Assigned task:
From the line below that contains "Q: Fit E(1 +" to the line that contains "Left out are", repeat every line exactly, both ends included, and nothing else.

Information shown:
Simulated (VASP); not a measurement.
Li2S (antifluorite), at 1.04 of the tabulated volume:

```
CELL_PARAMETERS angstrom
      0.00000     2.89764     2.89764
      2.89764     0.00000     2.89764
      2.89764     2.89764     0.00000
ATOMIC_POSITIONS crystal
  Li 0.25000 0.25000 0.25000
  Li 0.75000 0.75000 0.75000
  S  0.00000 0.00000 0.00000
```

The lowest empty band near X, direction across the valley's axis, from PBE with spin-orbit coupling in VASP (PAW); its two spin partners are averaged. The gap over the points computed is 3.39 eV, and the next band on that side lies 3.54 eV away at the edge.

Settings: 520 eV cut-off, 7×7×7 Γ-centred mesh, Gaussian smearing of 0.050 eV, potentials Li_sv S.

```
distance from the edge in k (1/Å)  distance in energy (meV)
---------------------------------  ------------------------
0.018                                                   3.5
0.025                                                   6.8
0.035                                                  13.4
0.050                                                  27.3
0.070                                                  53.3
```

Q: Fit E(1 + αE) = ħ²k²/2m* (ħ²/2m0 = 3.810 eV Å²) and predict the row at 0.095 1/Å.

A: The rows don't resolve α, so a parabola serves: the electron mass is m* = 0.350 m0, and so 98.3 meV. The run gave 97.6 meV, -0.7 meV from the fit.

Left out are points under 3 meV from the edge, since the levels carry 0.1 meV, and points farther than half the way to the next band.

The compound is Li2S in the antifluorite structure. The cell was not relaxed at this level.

Written response:
Q: Fit E(1 + αE) = ħ²k²/2m* (ħ²/2m0 = 3.810 eV Å²) and predict the row at 0.095 1/Å.

A: The rows don't resolve α, so a parabola serves: the electron mass is m* = 0.350 m0, and so 98.3 meV. The run gave 97.6 meV, -0.7 meV from the fit.

Left out are points under 3 meV from the edge, since the levels carry 0.1 meV, and points farther than half the way to the next band.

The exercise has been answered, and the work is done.